### LISTED RECORDS
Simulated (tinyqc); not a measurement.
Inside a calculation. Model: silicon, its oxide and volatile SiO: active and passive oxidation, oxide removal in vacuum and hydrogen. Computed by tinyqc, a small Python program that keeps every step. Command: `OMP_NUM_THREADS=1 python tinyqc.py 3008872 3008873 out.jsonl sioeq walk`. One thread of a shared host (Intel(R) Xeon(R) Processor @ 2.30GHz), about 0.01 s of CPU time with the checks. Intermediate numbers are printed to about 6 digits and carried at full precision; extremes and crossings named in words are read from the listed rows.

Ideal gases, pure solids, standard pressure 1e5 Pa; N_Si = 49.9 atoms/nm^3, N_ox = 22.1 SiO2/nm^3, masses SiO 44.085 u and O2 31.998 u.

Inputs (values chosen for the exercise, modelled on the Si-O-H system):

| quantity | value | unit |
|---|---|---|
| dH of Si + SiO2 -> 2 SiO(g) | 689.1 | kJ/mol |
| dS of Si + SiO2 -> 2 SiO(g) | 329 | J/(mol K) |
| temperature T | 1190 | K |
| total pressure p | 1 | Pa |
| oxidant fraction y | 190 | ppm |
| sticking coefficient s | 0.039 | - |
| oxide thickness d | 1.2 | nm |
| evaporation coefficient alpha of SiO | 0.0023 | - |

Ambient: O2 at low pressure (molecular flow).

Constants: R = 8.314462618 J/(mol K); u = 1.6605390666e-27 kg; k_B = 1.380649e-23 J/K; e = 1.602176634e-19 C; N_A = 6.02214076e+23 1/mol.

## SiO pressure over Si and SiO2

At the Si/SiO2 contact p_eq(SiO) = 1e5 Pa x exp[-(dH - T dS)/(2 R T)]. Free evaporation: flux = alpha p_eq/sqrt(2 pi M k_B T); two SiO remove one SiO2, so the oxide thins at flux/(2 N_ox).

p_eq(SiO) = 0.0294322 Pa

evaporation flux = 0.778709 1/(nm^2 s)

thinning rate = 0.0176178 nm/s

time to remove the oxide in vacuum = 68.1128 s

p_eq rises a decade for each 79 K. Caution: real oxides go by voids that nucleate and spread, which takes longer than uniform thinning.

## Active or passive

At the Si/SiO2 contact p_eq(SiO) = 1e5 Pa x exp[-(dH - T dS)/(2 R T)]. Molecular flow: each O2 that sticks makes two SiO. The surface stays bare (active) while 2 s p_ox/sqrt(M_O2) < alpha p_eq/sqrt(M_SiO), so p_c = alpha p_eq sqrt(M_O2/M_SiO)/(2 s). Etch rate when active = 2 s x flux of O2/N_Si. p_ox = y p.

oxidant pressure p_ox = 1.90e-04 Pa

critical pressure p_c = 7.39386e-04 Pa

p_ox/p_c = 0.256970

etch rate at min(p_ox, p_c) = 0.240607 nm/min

### ASSIGNED TASK
Above are the lines; repeat exactly the ones from the line containing "p_eq(SiO) = 0.0294322 Pa" down to the line containing "## Active or passive", both inclusive.

### EXERCISE OUTPUT
p_eq(SiO) = 0.0294322 Pa

evaporation flux = 0.778709 1/(nm^2 s)

thinning rate = 0.0176178 nm/s

time to remove the oxide in vacuum = 68.1128 s

p_eq rises a decade for each 79 K. Caution: real oxides go by voids that nucleate and spread, which takes longer than uniform thinning.

## Active or passive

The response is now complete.